● Brief:
All of the records should be given back exactly and in full.

********

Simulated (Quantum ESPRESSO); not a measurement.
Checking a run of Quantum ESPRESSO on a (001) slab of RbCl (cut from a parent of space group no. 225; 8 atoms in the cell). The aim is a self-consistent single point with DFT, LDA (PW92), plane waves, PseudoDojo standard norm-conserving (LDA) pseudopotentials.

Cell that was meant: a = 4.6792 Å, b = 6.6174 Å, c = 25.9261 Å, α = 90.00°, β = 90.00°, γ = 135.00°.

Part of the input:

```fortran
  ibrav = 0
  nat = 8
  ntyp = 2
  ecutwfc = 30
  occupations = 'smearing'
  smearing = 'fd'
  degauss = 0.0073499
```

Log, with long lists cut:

********

● Task answer:
Simulated (Quantum ESPRESSO); not a measurement.
Checking a run of Quantum ESPRESSO on a (001) slab of RbCl (cut from a parent of space group no. 225; 8 atoms in the cell). The aim is a self-consistent single point with DFT, LDA (PW92), plane waves, PseudoDojo standard norm-conserving (LDA) pseudopotentials.

Cell that was meant: a = 4.6792 Å, b = 6.6174 Å, c = 25.9261 Å, α = 90.00°, β = 90.00°, γ = 135.00°.

Part of the input:

```fortran
  ibrav = 0
  nat = 8
  ntyp = 2
  ecutwfc = 30
  occupations = 'smearing'
  smearing = 'fd'
  degauss = 0.0073499
```

Log, with long lists cut:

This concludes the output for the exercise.